> [DATA EXCERPTS]
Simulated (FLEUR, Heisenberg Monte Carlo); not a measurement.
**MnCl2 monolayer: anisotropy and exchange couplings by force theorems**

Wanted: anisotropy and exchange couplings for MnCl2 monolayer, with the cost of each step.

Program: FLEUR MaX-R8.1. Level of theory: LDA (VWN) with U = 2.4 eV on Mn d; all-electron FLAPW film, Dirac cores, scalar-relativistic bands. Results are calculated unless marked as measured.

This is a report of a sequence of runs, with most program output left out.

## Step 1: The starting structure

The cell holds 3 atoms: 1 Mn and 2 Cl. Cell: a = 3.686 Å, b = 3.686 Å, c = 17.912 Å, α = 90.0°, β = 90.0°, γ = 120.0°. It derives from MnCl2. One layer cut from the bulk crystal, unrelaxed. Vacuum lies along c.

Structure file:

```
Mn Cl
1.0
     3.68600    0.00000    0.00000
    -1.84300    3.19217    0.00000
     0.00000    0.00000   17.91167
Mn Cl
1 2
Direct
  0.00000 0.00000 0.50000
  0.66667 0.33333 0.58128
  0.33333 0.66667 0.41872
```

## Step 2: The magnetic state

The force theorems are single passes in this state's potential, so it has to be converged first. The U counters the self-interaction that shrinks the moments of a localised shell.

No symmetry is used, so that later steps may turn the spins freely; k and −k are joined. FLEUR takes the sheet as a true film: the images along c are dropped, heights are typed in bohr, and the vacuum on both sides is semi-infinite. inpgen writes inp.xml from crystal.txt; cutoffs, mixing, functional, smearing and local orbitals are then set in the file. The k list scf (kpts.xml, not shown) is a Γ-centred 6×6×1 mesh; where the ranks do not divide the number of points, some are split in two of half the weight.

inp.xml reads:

> [REQUIRED ACTION] Please give an exact copy of the lines above, beginning with the line containing "## Step 2: The magnetic state" and running through the line containing "The force theorems", and of no other lines.

> [WORKED SOLUTION]
## Step 2: The magnetic state

The force theorems are single passes in this state's potential, so it has to be converged first. The U counters the self-interaction that shrinks the moments of a localised shell.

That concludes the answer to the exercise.